== DATA

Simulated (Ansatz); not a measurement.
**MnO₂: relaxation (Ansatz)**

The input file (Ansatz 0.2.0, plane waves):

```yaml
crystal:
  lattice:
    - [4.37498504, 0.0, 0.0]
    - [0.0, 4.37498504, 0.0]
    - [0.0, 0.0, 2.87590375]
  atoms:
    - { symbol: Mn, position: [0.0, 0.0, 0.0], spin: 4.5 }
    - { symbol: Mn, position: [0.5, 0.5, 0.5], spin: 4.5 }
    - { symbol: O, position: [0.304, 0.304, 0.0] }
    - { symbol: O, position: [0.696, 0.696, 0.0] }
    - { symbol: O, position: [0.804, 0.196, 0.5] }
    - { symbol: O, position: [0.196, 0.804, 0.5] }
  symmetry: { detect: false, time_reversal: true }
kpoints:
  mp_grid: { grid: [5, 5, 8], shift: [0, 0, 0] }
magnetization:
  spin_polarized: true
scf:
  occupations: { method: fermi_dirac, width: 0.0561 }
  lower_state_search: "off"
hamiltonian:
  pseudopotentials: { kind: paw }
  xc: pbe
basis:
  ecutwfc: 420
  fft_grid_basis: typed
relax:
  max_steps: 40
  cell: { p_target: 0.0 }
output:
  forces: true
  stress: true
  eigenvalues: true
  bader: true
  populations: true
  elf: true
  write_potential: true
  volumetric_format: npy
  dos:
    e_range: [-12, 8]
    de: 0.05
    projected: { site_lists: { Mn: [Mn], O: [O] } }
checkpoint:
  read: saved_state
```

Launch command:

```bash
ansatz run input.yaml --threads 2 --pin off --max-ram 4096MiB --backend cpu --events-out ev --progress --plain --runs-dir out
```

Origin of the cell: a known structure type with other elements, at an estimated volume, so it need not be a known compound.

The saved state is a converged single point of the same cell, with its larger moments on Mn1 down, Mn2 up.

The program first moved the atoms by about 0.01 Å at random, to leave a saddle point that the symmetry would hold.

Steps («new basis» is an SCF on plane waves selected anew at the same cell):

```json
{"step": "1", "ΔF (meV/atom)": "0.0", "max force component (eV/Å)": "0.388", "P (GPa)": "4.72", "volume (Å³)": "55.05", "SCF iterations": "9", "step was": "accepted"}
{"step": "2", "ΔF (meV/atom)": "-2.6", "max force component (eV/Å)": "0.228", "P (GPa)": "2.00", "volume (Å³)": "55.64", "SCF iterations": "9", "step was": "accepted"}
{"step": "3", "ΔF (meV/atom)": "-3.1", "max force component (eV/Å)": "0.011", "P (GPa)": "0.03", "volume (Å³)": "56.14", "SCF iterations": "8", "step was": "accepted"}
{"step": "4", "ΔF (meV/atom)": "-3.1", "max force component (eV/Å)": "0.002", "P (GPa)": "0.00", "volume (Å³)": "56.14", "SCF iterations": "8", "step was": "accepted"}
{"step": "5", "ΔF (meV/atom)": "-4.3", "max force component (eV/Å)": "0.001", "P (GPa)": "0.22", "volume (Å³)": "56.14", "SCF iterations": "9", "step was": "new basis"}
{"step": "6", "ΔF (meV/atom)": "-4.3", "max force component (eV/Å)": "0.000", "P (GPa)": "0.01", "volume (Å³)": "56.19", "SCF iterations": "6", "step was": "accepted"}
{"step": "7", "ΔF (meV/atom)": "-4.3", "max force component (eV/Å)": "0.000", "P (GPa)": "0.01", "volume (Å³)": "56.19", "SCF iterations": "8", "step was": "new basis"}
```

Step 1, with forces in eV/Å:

====

> ASSIGNED TASK
All lines in the listing above from the line containing "The saved state" to the line containing "The program first", inclusive, should be retyped exactly; no other lines should appear.

> TASK OUTPUT
The saved state is a converged single point of the same cell, with its larger moments on Mn1 down, Mn2 up.

The program first moved the atoms by about 0.01 Å at random, to leave a saddle point that the symmetry would hold.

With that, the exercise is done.